## RECORDS SUPPLIED:
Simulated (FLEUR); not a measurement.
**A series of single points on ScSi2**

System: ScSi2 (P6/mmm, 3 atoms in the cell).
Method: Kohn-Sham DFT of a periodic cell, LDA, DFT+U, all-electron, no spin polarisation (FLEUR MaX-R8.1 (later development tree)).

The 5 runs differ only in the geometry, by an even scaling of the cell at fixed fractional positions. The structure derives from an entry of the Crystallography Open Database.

## BRIEF:
Each line in the material above should be repeated exactly.

## EXERCISE OUTPUT:
Simulated (FLEUR); not a measurement.
**A series of single points on ScSi2**

System: ScSi2 (P6/mmm, 3 atoms in the cell).
Method: Kohn-Sham DFT of a periodic cell, LDA, DFT+U, all-electron, no spin polarisation (FLEUR MaX-R8.1 (later development tree)).

The 5 runs differ only in the geometry, by an even scaling of the cell at fixed fractional positions. The structure derives from an entry of the Crystallography Open Database.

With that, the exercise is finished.